**Task item**
Every line of the material below is to be printed again exactly.

++++++

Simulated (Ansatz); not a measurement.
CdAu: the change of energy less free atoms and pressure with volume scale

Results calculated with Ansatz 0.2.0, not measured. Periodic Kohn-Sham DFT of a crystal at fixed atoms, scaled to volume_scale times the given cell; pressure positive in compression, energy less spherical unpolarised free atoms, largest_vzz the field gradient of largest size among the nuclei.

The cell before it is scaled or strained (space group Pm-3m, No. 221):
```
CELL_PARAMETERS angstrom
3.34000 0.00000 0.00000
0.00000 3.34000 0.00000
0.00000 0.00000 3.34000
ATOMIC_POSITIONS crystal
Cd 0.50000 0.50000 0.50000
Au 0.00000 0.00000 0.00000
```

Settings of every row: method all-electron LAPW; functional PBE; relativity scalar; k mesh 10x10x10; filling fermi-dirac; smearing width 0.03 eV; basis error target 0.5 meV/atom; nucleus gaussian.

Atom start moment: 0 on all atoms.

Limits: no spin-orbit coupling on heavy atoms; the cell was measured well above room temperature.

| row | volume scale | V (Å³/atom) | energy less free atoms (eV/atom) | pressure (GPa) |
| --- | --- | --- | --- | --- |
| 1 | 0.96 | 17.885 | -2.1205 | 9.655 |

++++++

**Problem solution**
Simulated (Ansatz); not a measurement.
CdAu: the change of energy less free atoms and pressure with volume scale

Results calculated with Ansatz 0.2.0, not measured. Periodic Kohn-Sham DFT of a crystal at fixed atoms, scaled to volume_scale times the given cell; pressure positive in compression, energy less spherical unpolarised free atoms, largest_vzz the field gradient of largest size among the nuclei.

The cell before it is scaled or strained (space group Pm-3m, No. 221):
```
CELL_PARAMETERS angstrom
3.34000 0.00000 0.00000
0.00000 3.34000 0.00000
0.00000 0.00000 3.34000
ATOMIC_POSITIONS crystal
Cd 0.50000 0.50000 0.50000
Au 0.00000 0.00000 0.00000
```

Settings of every row: method all-electron LAPW; functional PBE; relativity scalar; k mesh 10x10x10; filling fermi-dirac; smearing width 0.03 eV; basis error target 0.5 meV/atom; nucleus gaussian.

Atom start moment: 0 on all atoms.

Limits: no spin-orbit coupling on heavy atoms; the cell was measured well above room temperature.

| row | volume scale | V (Å³/atom) | energy less free atoms (eV/atom) | pressure (GPa) |
| --- | --- | --- | --- | --- |
| 1 | 0.96 | 17.885 | -2.1205 | 9.655 |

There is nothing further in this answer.